- [Assigned task]: Only one stretch of the listing below is wanted. Give it again exactly, from the line with "The structure of" through the line with "The calculation used".

'''
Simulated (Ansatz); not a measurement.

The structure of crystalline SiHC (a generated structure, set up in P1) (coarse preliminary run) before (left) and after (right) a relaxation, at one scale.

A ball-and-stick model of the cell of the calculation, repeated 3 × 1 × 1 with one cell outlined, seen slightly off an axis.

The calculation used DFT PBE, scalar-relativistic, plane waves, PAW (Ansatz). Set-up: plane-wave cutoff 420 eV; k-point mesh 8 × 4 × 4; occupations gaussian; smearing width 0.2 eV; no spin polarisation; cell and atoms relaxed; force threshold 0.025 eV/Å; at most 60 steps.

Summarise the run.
'''

- [Response area]:
The structure of crystalline SiHC (a generated structure, set up in P1) (coarse preliminary run) before (left) and after (right) a relaxation, at one scale.

A ball-and-stick model of the cell of the calculation, repeated 3 × 1 × 1 with one cell outlined, seen slightly off an axis.

The calculation used DFT PBE, scalar-relativistic, plane waves, PAW (Ansatz). Set-up: plane-wave cutoff 420 eV; k-point mesh 8 × 4 × 4; occupations gaussian; smearing width 0.2 eV; no spin polarisation; cell and atoms relaxed; force threshold 0.025 eV/Å; at most 60 steps.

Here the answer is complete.